**Exercise:** Each line of the material must be returned exactly.

#####

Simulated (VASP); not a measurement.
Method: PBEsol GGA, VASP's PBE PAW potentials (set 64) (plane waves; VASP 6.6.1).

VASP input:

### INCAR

#####

**Answer box:**
Simulated (VASP); not a measurement.
Method: PBEsol GGA, VASP's PBE PAW potentials (set 64) (plane waves; VASP 6.6.1).

VASP input:

### INCAR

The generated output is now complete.